:: ASSIGNED TASK ::
What you return has to match the listing below line for line.

:: STORED DATA ::
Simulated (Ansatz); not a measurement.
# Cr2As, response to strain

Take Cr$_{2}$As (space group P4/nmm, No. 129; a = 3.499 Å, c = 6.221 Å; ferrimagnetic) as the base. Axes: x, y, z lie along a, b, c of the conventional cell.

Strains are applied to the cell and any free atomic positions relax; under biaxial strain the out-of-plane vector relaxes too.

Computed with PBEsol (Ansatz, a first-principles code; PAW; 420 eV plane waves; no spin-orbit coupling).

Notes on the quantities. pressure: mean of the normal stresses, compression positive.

:: WRITTEN ANSWER ::
Simulated (Ansatz); not a measurement.
# Cr2As, response to strain

Take Cr$_{2}$As (space group P4/nmm, No. 129; a = 3.499 Å, c = 6.221 Å; ferrimagnetic) as the base. Axes: x, y, z lie along a, b, c of the conventional cell.

Strains are applied to the cell and any free atomic positions relax; under biaxial strain the out-of-plane vector relaxes too.

Computed with PBEsol (Ansatz, a first-principles code; PAW; 420 eV plane waves; no spin-orbit coupling).

Notes on the quantities. pressure: mean of the normal stresses, compression positive.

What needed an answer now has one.